• Required action:
Quote every line from the top of the listing down to and including the line that contains "The cell comes".

# # # # # # #

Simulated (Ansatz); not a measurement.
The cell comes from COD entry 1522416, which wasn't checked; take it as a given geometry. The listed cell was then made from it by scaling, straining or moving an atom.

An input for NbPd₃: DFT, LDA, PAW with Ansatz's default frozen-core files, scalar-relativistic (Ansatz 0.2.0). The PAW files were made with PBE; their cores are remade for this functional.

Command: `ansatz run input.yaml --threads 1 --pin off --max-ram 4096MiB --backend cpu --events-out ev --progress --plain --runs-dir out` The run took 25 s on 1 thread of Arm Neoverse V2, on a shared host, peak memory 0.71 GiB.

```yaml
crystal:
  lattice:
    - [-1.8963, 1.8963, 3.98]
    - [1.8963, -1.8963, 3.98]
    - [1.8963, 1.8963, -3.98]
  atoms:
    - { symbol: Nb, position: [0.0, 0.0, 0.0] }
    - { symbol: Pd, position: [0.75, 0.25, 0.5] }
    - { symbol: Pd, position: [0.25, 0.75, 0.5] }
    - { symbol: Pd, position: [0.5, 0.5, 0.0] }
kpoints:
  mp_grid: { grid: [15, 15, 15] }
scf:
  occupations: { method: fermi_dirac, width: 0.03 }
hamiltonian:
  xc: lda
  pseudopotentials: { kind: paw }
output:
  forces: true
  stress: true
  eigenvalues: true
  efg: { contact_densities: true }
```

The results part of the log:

# # # # # # #

• Exercise solution:
Simulated (Ansatz); not a measurement.
The cell comes from COD entry 1522416, which wasn't checked; take it as a given geometry. The listed cell was then made from it by scaling, straining or moving an atom.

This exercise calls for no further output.